◆ **DATA SECTION**:
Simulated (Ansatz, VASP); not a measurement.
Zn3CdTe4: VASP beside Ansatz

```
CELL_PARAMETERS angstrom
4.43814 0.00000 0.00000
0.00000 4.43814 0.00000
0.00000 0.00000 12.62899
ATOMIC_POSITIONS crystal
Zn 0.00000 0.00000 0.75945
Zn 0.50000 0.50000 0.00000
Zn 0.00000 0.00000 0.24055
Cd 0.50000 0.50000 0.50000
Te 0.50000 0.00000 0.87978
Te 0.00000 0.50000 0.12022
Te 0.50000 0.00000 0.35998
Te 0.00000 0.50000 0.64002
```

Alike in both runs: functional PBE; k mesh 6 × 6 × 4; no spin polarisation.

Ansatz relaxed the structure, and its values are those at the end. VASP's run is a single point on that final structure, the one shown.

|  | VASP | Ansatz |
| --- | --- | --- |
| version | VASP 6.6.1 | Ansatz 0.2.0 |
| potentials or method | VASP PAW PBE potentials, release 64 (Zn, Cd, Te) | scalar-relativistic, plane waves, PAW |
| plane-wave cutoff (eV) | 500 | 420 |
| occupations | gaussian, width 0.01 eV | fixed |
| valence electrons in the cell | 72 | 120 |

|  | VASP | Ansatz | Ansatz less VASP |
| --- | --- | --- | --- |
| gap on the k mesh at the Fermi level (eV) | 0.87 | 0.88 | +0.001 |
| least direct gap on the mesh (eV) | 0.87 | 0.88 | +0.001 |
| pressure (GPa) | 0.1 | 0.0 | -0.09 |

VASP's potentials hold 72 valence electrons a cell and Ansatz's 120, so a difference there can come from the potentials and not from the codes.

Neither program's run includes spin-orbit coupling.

◆ **BRIEF**: Beginning with the very first line of the material above, give each line again exactly, ending with the line that contains "500 | 420 |".

◆ **WRITTEN RESPONSE**:
Simulated (Ansatz, VASP); not a measurement.
Zn3CdTe4: VASP beside Ansatz

```
CELL_PARAMETERS angstrom
4.43814 0.00000 0.00000
0.00000 4.43814 0.00000
0.00000 0.00000 12.62899
ATOMIC_POSITIONS crystal
Zn 0.00000 0.00000 0.75945
Zn 0.50000 0.50000 0.00000
Zn 0.00000 0.00000 0.24055
Cd 0.50000 0.50000 0.50000
Te 0.50000 0.00000 0.87978
Te 0.00000 0.50000 0.12022
Te 0.50000 0.00000 0.35998
Te 0.00000 0.50000 0.64002
```

Alike in both runs: functional PBE; k mesh 6 × 6 × 4; no spin polarisation.

Ansatz relaxed the structure, and its values are those at the end. VASP's run is a single point on that final structure, the one shown.

|  | VASP | Ansatz |
| --- | --- | --- |
| version | VASP 6.6.1 | Ansatz 0.2.0 |
| potentials or method | VASP PAW PBE potentials, release 64 (Zn, Cd, Te) | scalar-relativistic, plane waves, PAW |
| plane-wave cutoff (eV) | 500 | 420 |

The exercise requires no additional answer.